* INFORMATION GIVEN *
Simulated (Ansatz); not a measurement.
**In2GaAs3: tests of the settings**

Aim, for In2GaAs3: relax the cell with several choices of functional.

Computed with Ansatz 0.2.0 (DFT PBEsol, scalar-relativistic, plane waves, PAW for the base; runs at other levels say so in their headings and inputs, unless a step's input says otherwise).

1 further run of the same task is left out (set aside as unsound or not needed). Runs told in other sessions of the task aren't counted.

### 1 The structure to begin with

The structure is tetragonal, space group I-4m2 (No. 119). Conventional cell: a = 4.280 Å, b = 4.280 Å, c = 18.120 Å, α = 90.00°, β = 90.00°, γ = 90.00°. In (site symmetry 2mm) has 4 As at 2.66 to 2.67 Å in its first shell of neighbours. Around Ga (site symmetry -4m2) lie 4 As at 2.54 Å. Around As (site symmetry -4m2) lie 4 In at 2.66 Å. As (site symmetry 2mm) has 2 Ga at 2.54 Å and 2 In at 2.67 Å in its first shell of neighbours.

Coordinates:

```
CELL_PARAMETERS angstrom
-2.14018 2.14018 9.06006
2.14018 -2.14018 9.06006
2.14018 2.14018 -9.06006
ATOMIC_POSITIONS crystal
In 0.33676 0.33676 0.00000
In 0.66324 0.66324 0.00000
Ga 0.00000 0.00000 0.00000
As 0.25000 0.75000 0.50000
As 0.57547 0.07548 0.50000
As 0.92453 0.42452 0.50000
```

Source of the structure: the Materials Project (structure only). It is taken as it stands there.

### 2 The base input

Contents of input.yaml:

* WORK ORDER *
In the answer, give the lines from the first line of the data through the line with "Aim, for In2GaAs3: relax", exactly as they appear and with no additions.

* ANSWER BOX *
Simulated (Ansatz); not a measurement.
**In2GaAs3: tests of the settings**

Aim, for In2GaAs3: relax the cell with several choices of functional.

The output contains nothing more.